Work order: The reply should be an exact transcription of every record.

=== Section Start ===
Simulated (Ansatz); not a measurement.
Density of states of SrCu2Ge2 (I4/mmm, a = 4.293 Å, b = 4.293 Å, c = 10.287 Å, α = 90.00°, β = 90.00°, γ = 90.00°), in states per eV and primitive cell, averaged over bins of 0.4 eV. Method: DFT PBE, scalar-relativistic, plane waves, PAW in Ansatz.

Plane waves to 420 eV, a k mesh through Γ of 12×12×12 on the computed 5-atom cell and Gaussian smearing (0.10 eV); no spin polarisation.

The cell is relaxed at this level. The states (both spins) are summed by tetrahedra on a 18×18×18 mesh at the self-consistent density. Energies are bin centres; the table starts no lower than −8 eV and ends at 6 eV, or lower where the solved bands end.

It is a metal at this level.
=== Section End ===

Response area:
Simulated (Ansatz); not a measurement.
Density of states of SrCu2Ge2 (I4/mmm, a = 4.293 Å, b = 4.293 Å, c = 10.287 Å, α = 90.00°, β = 90.00°, γ = 90.00°), in states per eV and primitive cell, averaged over bins of 0.4 eV. Method: DFT PBE, scalar-relativistic, plane waves, PAW in Ansatz.

Plane waves to 420 eV, a k mesh through Γ of 12×12×12 on the computed 5-atom cell and Gaussian smearing (0.10 eV); no spin polarisation.

The cell is relaxed at this level. The states (both spins) are summed by tetrahedra on a 18×18×18 mesh at the self-consistent density. Energies are bin centres; the table starts no lower than −8 eV and ends at 6 eV, or lower where the solved bands end.

It is a metal at this level.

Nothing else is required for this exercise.